Required action:
For the material below, return exactly the lines starting at the one holding "## Is this Cu3SbSe4 structure a true minimum?" and ending at the one holding "Method: DFT PBE, scalar-relativistic, plane", counting both as part of the range.

Input data:
>>
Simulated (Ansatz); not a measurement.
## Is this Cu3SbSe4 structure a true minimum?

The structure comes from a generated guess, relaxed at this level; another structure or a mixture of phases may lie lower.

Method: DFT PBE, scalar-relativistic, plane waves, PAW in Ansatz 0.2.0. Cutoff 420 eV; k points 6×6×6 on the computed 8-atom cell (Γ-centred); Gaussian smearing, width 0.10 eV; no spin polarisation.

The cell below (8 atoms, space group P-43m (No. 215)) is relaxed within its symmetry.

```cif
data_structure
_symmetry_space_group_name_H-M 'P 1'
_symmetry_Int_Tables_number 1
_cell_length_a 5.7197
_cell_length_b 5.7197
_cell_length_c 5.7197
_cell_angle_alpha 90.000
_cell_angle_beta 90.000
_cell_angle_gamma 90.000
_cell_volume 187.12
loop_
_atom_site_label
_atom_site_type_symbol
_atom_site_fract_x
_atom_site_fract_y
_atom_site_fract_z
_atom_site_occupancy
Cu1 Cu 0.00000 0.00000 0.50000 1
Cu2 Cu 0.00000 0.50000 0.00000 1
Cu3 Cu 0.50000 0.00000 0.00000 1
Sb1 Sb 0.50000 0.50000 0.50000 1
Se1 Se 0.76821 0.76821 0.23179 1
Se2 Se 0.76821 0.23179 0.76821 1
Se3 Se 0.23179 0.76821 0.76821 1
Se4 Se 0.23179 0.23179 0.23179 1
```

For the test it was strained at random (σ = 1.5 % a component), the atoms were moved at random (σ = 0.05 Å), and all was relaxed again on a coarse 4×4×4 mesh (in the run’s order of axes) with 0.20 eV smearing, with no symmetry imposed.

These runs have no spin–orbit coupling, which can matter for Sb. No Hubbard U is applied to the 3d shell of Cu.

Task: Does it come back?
<<

Task solution:
## Is this Cu3SbSe4 structure a true minimum?

The structure comes from a generated guess, relaxed at this level; another structure or a mixture of phases may lie lower.

Method: DFT PBE, scalar-relativistic, plane waves, PAW in Ansatz 0.2.0. Cutoff 420 eV; k points 6×6×6 on the computed 8-atom cell (Γ-centred); Gaussian smearing, width 0.10 eV; no spin polarisation.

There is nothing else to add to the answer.